⟨

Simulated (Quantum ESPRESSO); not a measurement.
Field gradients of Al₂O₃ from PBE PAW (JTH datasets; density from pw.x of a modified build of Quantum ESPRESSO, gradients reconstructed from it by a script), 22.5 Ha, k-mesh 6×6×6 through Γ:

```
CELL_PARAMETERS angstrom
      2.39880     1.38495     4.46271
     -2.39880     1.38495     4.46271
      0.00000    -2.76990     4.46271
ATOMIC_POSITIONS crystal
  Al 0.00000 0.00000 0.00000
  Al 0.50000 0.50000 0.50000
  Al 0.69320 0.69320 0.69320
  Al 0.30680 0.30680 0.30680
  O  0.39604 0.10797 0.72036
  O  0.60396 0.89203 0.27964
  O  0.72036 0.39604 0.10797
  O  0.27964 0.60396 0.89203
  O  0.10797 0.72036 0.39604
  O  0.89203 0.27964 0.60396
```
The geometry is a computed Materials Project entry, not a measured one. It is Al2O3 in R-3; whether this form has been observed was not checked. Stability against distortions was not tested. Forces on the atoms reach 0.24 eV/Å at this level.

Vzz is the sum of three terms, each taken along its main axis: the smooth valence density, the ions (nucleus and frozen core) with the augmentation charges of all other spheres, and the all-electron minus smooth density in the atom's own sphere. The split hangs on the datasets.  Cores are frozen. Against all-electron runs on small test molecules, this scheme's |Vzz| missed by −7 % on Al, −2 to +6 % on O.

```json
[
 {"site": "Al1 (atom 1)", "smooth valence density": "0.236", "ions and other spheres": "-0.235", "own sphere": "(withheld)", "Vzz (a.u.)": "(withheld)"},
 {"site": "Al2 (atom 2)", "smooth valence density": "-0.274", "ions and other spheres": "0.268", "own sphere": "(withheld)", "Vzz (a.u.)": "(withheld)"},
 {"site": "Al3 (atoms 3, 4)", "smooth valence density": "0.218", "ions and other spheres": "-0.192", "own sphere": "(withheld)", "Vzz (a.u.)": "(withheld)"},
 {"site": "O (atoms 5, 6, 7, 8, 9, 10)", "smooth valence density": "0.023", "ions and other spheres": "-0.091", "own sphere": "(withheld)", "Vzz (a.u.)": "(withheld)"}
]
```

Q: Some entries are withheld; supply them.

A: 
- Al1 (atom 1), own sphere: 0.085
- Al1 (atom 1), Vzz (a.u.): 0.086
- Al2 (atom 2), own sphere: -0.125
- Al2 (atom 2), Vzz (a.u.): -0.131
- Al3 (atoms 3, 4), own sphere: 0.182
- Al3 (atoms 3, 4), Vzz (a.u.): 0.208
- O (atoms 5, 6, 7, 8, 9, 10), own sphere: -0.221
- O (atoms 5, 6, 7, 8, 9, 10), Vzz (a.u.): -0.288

⟩

Work item » What is needed is an exact copy of the lines from the start of the listing through the line where "The geometry is" sits, please, both end lines included and nothing more.

Task solution »
Simulated (Quantum ESPRESSO); not a measurement.
Field gradients of Al₂O₃ from PBE PAW (JTH datasets; density from pw.x of a modified build of Quantum ESPRESSO, gradients reconstructed from it by a script), 22.5 Ha, k-mesh 6×6×6 through Γ:

```
CELL_PARAMETERS angstrom
      2.39880     1.38495     4.46271
     -2.39880     1.38495     4.46271
      0.00000    -2.76990     4.46271
ATOMIC_POSITIONS crystal
  Al 0.00000 0.00000 0.00000
  Al 0.50000 0.50000 0.50000
  Al 0.69320 0.69320 0.69320
  Al 0.30680 0.30680 0.30680
  O  0.39604 0.10797 0.72036
  O  0.60396 0.89203 0.27964
  O  0.72036 0.39604 0.10797
  O  0.27964 0.60396 0.89203
  O  0.10797 0.72036 0.39604
  O  0.89203 0.27964 0.60396
```
The geometry is a computed Materials Project entry, not a measured one. It is Al2O3 in R-3; whether this form has been observed was not checked. Stability against distortions was not tested. Forces on the atoms reach 0.24 eV/Å at this level.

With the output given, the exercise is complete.